## Exercise
Quote the data below in full, please, without altering anything.

/---
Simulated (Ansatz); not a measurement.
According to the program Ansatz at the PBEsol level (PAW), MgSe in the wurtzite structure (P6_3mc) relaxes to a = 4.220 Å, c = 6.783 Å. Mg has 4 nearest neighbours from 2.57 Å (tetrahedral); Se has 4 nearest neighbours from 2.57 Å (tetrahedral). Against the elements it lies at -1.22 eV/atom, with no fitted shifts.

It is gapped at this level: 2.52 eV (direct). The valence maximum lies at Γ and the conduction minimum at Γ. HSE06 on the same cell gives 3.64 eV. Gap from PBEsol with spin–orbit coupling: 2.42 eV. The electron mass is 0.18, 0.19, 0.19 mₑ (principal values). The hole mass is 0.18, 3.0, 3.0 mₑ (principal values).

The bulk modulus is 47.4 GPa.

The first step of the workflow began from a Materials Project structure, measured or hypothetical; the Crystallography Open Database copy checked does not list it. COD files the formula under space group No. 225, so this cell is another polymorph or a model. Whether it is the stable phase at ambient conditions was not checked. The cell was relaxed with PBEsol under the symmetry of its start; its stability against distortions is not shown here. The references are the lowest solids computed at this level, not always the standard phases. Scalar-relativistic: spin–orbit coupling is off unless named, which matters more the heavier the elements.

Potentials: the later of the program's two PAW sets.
\---

## Exercise answer
Simulated (Ansatz); not a measurement.
According to the program Ansatz at the PBEsol level (PAW), MgSe in the wurtzite structure (P6_3mc) relaxes to a = 4.220 Å, c = 6.783 Å. Mg has 4 nearest neighbours from 2.57 Å (tetrahedral); Se has 4 nearest neighbours from 2.57 Å (tetrahedral). Against the elements it lies at -1.22 eV/atom, with no fitted shifts.

It is gapped at this level: 2.52 eV (direct). The valence maximum lies at Γ and the conduction minimum at Γ. HSE06 on the same cell gives 3.64 eV. Gap from PBEsol with spin–orbit coupling: 2.42 eV. The electron mass is 0.18, 0.19, 0.19 mₑ (principal values). The hole mass is 0.18, 3.0, 3.0 mₑ (principal values).

The bulk modulus is 47.4 GPa.

The first step of the workflow began from a Materials Project structure, measured or hypothetical; the Crystallography Open Database copy checked does not list it. COD files the formula under space group No. 225, so this cell is another polymorph or a model. Whether it is the stable phase at ambient conditions was not checked. The cell was relaxed with PBEsol under the symmetry of its start; its stability against distortions is not shown here. The references are the lowest solids computed at this level, not always the standard phases. Scalar-relativistic: spin–orbit coupling is off unless named, which matters more the heavier the elements.

Potentials: the later of the program's two PAW sets.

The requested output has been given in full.